SOURCE INFORMATION Block Start

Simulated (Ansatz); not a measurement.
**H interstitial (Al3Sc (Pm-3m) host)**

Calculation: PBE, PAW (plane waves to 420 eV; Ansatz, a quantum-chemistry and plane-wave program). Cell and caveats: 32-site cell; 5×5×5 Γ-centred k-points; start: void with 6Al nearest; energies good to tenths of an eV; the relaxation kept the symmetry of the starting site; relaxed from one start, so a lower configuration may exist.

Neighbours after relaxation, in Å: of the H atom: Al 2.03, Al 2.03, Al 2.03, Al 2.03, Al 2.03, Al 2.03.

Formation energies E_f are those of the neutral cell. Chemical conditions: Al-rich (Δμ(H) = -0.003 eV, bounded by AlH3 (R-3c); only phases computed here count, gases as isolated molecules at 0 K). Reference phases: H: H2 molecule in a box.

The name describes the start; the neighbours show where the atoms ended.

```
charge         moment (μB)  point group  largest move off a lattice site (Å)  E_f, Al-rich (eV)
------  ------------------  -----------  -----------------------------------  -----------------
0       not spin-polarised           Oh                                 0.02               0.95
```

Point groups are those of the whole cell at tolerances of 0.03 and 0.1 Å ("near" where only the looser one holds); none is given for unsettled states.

SOURCE INFORMATION Block End

- ASSIGNED TASK:
In the entries above, find the line holding "(Al3Sc (Pm-3m) host)**" and the line holding "Formation energies E_f", then retype exactly those two lines and every line between them, and nothing else.

- RESPONSE BOX:
**H interstitial (Al3Sc (Pm-3m) host)**

Calculation: PBE, PAW (plane waves to 420 eV; Ansatz, a quantum-chemistry and plane-wave program). Cell and caveats: 32-site cell; 5×5×5 Γ-centred k-points; start: void with 6Al nearest; energies good to tenths of an eV; the relaxation kept the symmetry of the starting site; relaxed from one start, so a lower configuration may exist.

Neighbours after relaxation, in Å: of the H atom: Al 2.03, Al 2.03, Al 2.03, Al 2.03, Al 2.03, Al 2.03.

Formation energies E_f are those of the neutral cell. Chemical conditions: Al-rich (Δμ(H) = -0.003 eV, bounded by AlH3 (R-3c); only phases computed here count, gases as isolated molecules at 0 K). Reference phases: H: H2 molecule in a box.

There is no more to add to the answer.